- **REQUIREMENT**:
Please restate, word for word, the lines below that begin at the one with "Run time: 52" and end at the one with "### Step 3. Altered input 1". Leave out all other lines.

◇ ◇ ◇ ◇
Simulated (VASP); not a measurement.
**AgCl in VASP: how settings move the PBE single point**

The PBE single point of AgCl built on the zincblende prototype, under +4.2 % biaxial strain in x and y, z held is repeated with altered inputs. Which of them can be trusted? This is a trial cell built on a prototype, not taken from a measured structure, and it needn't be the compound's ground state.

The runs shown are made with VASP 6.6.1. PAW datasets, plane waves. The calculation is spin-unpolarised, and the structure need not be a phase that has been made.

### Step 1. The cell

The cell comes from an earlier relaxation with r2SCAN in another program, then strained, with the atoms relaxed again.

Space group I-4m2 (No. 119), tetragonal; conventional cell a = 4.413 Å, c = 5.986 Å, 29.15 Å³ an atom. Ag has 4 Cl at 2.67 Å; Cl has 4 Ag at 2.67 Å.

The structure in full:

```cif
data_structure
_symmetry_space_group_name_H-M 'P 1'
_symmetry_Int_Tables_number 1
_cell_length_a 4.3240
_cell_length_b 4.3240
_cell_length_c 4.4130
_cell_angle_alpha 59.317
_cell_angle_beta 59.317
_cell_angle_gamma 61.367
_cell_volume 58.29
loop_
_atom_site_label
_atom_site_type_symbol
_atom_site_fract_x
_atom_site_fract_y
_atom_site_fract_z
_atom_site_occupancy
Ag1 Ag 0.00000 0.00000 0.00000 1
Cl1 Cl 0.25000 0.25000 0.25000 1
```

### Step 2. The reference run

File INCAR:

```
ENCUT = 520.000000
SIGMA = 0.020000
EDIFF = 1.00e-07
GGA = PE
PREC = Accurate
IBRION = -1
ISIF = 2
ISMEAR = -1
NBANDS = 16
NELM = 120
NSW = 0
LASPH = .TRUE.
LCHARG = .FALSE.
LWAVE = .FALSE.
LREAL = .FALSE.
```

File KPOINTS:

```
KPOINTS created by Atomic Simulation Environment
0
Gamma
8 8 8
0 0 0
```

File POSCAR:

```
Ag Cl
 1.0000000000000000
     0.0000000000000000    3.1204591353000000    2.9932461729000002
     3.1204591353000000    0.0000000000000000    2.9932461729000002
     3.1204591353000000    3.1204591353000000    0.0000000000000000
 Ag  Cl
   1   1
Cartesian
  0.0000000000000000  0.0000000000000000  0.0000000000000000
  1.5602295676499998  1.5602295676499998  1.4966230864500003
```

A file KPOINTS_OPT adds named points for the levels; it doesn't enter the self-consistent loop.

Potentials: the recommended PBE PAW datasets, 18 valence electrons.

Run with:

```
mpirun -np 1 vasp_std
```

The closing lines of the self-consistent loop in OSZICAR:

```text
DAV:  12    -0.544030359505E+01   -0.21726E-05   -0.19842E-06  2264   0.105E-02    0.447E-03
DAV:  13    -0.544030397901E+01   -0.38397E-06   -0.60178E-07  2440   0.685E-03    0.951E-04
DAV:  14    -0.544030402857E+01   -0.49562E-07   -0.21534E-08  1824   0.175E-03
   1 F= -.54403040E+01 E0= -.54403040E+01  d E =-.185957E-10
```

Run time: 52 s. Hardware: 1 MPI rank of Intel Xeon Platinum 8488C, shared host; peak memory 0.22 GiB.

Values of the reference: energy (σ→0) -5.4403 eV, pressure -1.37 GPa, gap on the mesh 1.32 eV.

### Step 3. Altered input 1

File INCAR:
◇ ◇ ◇ ◇

- **TASK OUTPUT**:
Run time: 52 s. Hardware: 1 MPI rank of Intel Xeon Platinum 8488C, shared host; peak memory 0.22 GiB.

Values of the reference: energy (σ→0) -5.4403 eV, pressure -1.37 GPa, gap on the mesh 1.32 eV.

### Step 3. Altered input 1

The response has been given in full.